◆ ACTION ITEM ◆
Reproduce the whole listing exactly.

◆ ENTRIES SUPPLIED ◆
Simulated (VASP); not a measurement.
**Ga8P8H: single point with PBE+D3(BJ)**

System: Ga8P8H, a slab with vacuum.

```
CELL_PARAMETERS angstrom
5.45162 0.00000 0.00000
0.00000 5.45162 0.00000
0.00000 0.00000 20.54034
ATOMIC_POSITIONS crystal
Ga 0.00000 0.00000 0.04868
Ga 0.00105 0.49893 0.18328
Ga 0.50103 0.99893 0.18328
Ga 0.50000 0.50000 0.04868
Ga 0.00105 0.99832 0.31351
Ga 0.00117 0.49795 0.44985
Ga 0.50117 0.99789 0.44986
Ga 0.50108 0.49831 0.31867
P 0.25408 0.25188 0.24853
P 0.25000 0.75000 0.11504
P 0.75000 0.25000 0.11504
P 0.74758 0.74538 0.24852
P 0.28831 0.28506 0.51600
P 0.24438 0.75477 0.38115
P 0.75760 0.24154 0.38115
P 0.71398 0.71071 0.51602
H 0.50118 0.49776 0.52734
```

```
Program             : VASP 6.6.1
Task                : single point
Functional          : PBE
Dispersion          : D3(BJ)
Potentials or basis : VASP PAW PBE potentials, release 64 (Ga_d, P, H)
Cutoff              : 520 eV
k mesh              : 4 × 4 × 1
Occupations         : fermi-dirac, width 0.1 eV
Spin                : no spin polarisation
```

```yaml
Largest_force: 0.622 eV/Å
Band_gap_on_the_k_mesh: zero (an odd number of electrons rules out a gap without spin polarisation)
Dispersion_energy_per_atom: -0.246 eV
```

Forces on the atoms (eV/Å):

◆ ANSWER SPACE ◆
Simulated (VASP); not a measurement.
**Ga8P8H: single point with PBE+D3(BJ)**

System: Ga8P8H, a slab with vacuum.

```
CELL_PARAMETERS angstrom
5.45162 0.00000 0.00000
0.00000 5.45162 0.00000
0.00000 0.00000 20.54034
ATOMIC_POSITIONS crystal
Ga 0.00000 0.00000 0.04868
Ga 0.00105 0.49893 0.18328
Ga 0.50103 0.99893 0.18328
Ga 0.50000 0.50000 0.04868
Ga 0.00105 0.99832 0.31351
Ga 0.00117 0.49795 0.44985
Ga 0.50117 0.99789 0.44986
Ga 0.50108 0.49831 0.31867
P 0.25408 0.25188 0.24853
P 0.25000 0.75000 0.11504
P 0.75000 0.25000 0.11504
P 0.74758 0.74538 0.24852
P 0.28831 0.28506 0.51600
P 0.24438 0.75477 0.38115
P 0.75760 0.24154 0.38115
P 0.71398 0.71071 0.51602
H 0.50118 0.49776 0.52734
```

```
Program             : VASP 6.6.1
Task                : single point
Functional          : PBE
Dispersion          : D3(BJ)
Potentials or basis : VASP PAW PBE potentials, release 64 (Ga_d, P, H)
Cutoff              : 520 eV
k mesh              : 4 × 4 × 1
Occupations         : fermi-dirac, width 0.1 eV
Spin                : no spin polarisation
```

```yaml
Largest_force: 0.622 eV/Å
Band_gap_on_the_k_mesh: zero (an odd number of electrons rules out a gap without spin polarisation)
Dispersion_energy_per_atom: -0.246 eV
```

Forces on the atoms (eV/Å):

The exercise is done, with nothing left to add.